*** Opening of SUPPLIED RECORDS ***
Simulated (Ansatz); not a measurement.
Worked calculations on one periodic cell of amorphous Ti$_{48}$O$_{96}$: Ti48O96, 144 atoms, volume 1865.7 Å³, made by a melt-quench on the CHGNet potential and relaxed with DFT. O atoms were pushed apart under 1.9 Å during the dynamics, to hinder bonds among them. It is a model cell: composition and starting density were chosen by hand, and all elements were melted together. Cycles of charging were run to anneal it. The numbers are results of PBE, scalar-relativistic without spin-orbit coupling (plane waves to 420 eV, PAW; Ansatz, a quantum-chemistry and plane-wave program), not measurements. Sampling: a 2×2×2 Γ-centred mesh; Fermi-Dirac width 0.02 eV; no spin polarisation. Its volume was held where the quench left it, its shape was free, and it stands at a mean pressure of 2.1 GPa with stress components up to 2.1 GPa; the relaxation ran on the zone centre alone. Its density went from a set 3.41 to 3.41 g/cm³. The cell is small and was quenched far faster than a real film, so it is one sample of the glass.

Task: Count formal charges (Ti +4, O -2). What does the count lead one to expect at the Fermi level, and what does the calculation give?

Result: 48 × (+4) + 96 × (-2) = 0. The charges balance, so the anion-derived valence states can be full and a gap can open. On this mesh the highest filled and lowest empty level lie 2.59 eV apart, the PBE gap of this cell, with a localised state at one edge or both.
*** Close of SUPPLIED RECORDS ***

**WORK INSTRUCTION:** The answer is the full data, repeated exactly as shown.

**TASK ANSWER:**
Simulated (Ansatz); not a measurement.
Worked calculations on one periodic cell of amorphous Ti$_{48}$O$_{96}$: Ti48O96, 144 atoms, volume 1865.7 Å³, made by a melt-quench on the CHGNet potential and relaxed with DFT. O atoms were pushed apart under 1.9 Å during the dynamics, to hinder bonds among them. It is a model cell: composition and starting density were chosen by hand, and all elements were melted together. Cycles of charging were run to anneal it. The numbers are results of PBE, scalar-relativistic without spin-orbit coupling (plane waves to 420 eV, PAW; Ansatz, a quantum-chemistry and plane-wave program), not measurements. Sampling: a 2×2×2 Γ-centred mesh; Fermi-Dirac width 0.02 eV; no spin polarisation. Its volume was held where the quench left it, its shape was free, and it stands at a mean pressure of 2.1 GPa with stress components up to 2.1 GPa; the relaxation ran on the zone centre alone. Its density went from a set 3.41 to 3.41 g/cm³. The cell is small and was quenched far faster than a real film, so it is one sample of the glass.

Task: Count formal charges (Ti +4, O -2). What does the count lead one to expect at the Fermi level, and what does the calculation give?

Result: 48 × (+4) + 96 × (-2) = 0. The charges balance, so the anion-derived valence states can be full and a gap can open. On this mesh the highest filled and lowest empty level lie 2.59 eV apart, the PBE gap of this cell, with a localised state at one edge or both.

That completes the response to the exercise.